┌─ Data shown

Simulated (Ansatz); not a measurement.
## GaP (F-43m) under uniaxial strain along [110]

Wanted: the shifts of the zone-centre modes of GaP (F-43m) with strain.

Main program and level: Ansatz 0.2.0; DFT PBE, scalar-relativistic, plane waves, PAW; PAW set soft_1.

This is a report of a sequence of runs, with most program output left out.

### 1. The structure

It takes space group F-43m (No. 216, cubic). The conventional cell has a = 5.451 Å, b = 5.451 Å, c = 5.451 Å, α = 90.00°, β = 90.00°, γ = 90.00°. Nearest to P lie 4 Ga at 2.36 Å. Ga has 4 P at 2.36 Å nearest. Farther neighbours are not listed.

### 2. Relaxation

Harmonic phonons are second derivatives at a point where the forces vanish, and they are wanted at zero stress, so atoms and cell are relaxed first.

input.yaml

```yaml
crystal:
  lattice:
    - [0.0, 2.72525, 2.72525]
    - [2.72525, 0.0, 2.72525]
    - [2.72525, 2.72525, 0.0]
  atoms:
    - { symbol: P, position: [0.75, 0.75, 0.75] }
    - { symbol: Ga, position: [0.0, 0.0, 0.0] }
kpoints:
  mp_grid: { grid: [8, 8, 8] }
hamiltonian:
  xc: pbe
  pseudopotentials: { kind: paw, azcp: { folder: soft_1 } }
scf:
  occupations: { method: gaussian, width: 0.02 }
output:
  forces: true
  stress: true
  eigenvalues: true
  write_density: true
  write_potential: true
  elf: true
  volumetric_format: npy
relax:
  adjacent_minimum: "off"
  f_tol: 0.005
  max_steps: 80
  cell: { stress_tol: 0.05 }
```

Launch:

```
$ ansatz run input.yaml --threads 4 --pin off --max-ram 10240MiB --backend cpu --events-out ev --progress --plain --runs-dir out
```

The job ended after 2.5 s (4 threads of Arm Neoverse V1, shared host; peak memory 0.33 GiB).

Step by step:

└─

Exercise =>
Taking the entries above, print exactly the lines starting at the line with "Wanted: the shifts" and ending at the line with "The job ended", both included.

Task result =>
Wanted: the shifts of the zone-centre modes of GaP (F-43m) with strain.

Main program and level: Ansatz 0.2.0; DFT PBE, scalar-relativistic, plane waves, PAW; PAW set soft_1.

This is a report of a sequence of runs, with most program output left out.

### 1. The structure

It takes space group F-43m (No. 216, cubic). The conventional cell has a = 5.451 Å, b = 5.451 Å, c = 5.451 Å, α = 90.00°, β = 90.00°, γ = 90.00°. Nearest to P lie 4 Ga at 2.36 Å. Ga has 4 P at 2.36 Å nearest. Farther neighbours are not listed.

### 2. Relaxation

Harmonic phonons are second derivatives at a point where the forces vanish, and they are wanted at zero stress, so atoms and cell are relaxed first.

input.yaml

```yaml
crystal:
  lattice:
    - [0.0, 2.72525, 2.72525]
    - [2.72525, 0.0, 2.72525]
    - [2.72525, 2.72525, 0.0]
  atoms:
    - { symbol: P, position: [0.75, 0.75, 0.75] }
    - { symbol: Ga, position: [0.0, 0.0, 0.0] }
kpoints:
  mp_grid: { grid: [8, 8, 8] }
hamiltonian:
  xc: pbe
  pseudopotentials: { kind: paw, azcp: { folder: soft_1 } }
scf:
  occupations: { method: gaussian, width: 0.02 }
output:
  forces: true
  stress: true
  eigenvalues: true
  write_density: true
  write_potential: true
  elf: true
  volumetric_format: npy
relax:
  adjacent_minimum: "off"
  f_tol: 0.005
  max_steps: 80
  cell: { stress_tol: 0.05 }
```

Launch:

```
$ ansatz run input.yaml --threads 4 --pin off --max-ram 10240MiB --backend cpu --events-out ev --progress --plain --runs-dir out
```

The job ended after 2.5 s (4 threads of Arm Neoverse V1, shared host; peak memory 0.33 GiB).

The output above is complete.